Task item: Give again the lines of the data from its first line through the line with "Each point is". Change nothing.

Record excerpts:
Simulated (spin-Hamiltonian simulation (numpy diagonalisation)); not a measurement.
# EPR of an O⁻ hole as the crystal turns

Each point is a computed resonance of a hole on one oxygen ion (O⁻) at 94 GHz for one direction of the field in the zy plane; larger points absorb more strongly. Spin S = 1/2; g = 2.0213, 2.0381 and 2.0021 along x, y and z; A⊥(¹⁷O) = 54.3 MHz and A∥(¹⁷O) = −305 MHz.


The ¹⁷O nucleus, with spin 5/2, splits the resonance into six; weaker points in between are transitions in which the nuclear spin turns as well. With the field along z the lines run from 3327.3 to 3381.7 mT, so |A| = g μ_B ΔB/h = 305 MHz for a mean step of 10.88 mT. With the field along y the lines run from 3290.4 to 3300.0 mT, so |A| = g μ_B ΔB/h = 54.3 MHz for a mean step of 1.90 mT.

Answer space:
Simulated (spin-Hamiltonian simulation (numpy diagonalisation)); not a measurement.
# EPR of an O⁻ hole as the crystal turns

Each point is a computed resonance of a hole on one oxygen ion (O⁻) at 94 GHz for one direction of the field in the zy plane; larger points absorb more strongly. Spin S = 1/2; g = 2.0213, 2.0381 and 2.0021 along x, y and z; A⊥(¹⁷O) = 54.3 MHz and A∥(¹⁷O) = −305 MHz.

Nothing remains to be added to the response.